--- --- ---
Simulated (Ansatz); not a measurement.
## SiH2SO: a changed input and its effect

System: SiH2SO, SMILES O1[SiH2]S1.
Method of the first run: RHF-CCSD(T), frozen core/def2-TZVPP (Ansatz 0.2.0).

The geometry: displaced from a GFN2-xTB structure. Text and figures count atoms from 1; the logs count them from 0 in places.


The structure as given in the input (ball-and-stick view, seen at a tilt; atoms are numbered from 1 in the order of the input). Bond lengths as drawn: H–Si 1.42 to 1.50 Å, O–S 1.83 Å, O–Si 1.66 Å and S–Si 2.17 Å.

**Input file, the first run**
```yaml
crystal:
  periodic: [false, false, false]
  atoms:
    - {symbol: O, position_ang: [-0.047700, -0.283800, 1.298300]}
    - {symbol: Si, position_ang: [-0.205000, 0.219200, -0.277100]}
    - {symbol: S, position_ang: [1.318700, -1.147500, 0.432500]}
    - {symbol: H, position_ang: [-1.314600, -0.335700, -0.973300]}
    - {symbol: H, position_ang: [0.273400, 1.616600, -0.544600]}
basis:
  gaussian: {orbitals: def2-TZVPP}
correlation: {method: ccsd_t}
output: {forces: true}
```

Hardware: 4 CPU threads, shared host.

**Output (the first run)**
--- --- ---

Work request >> Set the records above down again. Match them exactly.

Answer box >>
Simulated (Ansatz); not a measurement.
## SiH2SO: a changed input and its effect

System: SiH2SO, SMILES O1[SiH2]S1.
Method of the first run: RHF-CCSD(T), frozen core/def2-TZVPP (Ansatz 0.2.0).

The geometry: displaced from a GFN2-xTB structure. Text and figures count atoms from 1; the logs count them from 0 in places.


The structure as given in the input (ball-and-stick view, seen at a tilt; atoms are numbered from 1 in the order of the input). Bond lengths as drawn: H–Si 1.42 to 1.50 Å, O–S 1.83 Å, O–Si 1.66 Å and S–Si 2.17 Å.

**Input file, the first run**
```yaml
crystal:
  periodic: [false, false, false]
  atoms:
    - {symbol: O, position_ang: [-0.047700, -0.283800, 1.298300]}
    - {symbol: Si, position_ang: [-0.205000, 0.219200, -0.277100]}
    - {symbol: S, position_ang: [1.318700, -1.147500, 0.432500]}
    - {symbol: H, position_ang: [-1.314600, -0.335700, -0.973300]}
    - {symbol: H, position_ang: [0.273400, 1.616600, -0.544600]}
basis:
  gaussian: {orbitals: def2-TZVPP}
correlation: {method: ccsd_t}
output: {forces: true}
```

Hardware: 4 CPU threads, shared host.

**Output (the first run)**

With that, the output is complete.